* [Data]
((
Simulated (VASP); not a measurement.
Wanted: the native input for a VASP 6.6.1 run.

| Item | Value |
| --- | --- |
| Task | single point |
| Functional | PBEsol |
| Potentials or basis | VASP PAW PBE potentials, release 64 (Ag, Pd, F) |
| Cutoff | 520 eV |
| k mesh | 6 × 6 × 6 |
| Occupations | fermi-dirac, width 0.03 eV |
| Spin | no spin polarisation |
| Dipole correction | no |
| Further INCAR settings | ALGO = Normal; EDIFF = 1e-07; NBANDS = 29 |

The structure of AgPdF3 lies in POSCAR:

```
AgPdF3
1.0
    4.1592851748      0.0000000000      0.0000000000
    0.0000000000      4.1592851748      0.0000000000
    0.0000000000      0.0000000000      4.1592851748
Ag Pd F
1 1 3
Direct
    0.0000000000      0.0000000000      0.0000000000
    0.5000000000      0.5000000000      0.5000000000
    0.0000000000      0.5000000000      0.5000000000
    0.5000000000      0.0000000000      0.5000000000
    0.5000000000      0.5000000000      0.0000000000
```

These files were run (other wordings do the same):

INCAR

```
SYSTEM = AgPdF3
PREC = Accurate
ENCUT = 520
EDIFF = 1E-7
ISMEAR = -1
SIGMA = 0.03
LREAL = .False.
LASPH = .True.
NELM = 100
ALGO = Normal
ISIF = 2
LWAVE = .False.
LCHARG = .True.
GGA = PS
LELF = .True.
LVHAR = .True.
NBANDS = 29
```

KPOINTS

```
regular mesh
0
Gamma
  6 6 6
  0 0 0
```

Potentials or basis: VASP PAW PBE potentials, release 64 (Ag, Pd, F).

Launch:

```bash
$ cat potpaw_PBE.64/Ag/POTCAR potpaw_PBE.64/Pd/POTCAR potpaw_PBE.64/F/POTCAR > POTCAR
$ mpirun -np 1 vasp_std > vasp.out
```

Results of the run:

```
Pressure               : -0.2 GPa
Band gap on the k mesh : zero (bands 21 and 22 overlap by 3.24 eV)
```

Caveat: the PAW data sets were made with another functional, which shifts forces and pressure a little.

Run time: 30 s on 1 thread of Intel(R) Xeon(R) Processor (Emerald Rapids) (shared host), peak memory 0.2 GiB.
))

* [Brief]
Using the data above, transcribe the lines that run from the line with "Item | Value |" to the line with "width 0.03 eV |", both ends kept, and output nothing else.

* [Your solution]
| Item | Value |
| --- | --- |
| Task | single point |
| Functional | PBEsol |
| Potentials or basis | VASP PAW PBE potentials, release 64 (Ag, Pd, F) |
| Cutoff | 520 eV |
| k mesh | 6 × 6 × 6 |
| Occupations | fermi-dirac, width 0.03 eV |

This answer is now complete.